• Entries supplied:
►
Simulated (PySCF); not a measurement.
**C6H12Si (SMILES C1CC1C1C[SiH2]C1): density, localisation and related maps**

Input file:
◄

• Assignment: Exactly as shown above, return every record.

• Answer section:
Simulated (PySCF); not a measurement.
**C6H12Si (SMILES C1CC1C1C[SiH2]C1): density, localisation and related maps**

Input file:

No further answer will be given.